▼▼▼
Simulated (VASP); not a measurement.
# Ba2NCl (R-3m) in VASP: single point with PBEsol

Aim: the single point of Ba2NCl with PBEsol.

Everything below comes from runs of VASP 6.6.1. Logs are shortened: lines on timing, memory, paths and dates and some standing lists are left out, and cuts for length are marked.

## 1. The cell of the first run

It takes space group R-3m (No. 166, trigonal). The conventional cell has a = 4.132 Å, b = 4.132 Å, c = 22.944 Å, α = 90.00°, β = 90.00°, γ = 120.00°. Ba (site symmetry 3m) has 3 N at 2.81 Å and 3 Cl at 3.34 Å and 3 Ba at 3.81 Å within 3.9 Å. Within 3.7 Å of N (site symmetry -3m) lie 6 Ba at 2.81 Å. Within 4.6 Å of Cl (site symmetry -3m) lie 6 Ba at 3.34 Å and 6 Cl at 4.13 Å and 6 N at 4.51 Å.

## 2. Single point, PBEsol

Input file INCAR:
▲▲▲

[Activity]: Give the data again exactly, line for line.

[Exercise result]:
Simulated (VASP); not a measurement.
# Ba2NCl (R-3m) in VASP: single point with PBEsol

Aim: the single point of Ba2NCl with PBEsol.

Everything below comes from runs of VASP 6.6.1. Logs are shortened: lines on timing, memory, paths and dates and some standing lists are left out, and cuts for length are marked.

## 1. The cell of the first run

It takes space group R-3m (No. 166, trigonal). The conventional cell has a = 4.132 Å, b = 4.132 Å, c = 22.944 Å, α = 90.00°, β = 90.00°, γ = 120.00°. Ba (site symmetry 3m) has 3 N at 2.81 Å and 3 Cl at 3.34 Å and 3 Ba at 3.81 Å within 3.9 Å. Within 3.7 Å of N (site symmetry -3m) lie 6 Ba at 2.81 Å. Within 4.6 Å of Cl (site symmetry -3m) lie 6 Ba at 3.34 Å and 6 Cl at 4.13 Å and 6 N at 4.51 Å.

## 2. Single point, PBEsol

Input file INCAR:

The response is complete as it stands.